Work instruction:
From the first line of the data below, repeat each line exactly until you reach the line with "Bond lengths: C1–C2"; include that line too.

Given entries:
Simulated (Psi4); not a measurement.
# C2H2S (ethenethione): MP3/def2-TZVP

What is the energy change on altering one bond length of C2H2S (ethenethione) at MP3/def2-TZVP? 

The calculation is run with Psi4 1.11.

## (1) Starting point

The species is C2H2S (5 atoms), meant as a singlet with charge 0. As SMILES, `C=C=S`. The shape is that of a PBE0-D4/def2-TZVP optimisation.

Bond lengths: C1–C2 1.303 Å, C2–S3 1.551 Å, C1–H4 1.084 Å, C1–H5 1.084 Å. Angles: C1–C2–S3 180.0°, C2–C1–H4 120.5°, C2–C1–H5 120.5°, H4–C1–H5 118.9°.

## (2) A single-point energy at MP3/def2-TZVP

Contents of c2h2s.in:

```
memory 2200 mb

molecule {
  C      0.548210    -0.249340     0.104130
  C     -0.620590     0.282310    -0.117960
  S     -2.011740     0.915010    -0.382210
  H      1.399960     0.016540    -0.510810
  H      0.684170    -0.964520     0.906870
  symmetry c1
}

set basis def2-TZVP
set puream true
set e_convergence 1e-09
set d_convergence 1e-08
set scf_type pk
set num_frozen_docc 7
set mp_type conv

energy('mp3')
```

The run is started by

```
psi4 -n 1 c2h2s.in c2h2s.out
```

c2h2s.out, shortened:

Worked solution:
Simulated (Psi4); not a measurement.
# C2H2S (ethenethione): MP3/def2-TZVP

What is the energy change on altering one bond length of C2H2S (ethenethione) at MP3/def2-TZVP? 

The calculation is run with Psi4 1.11.

## (1) Starting point

The species is C2H2S (5 atoms), meant as a singlet with charge 0. As SMILES, `C=C=S`. The shape is that of a PBE0-D4/def2-TZVP optimisation.

Bond lengths: C1–C2 1.303 Å, C2–S3 1.551 Å, C1–H4 1.084 Å, C1–H5 1.084 Å. Angles: C1–C2–S3 180.0°, C2–C1–H4 120.5°, C2–C1–H5 120.5°, H4–C1–H5 118.9°.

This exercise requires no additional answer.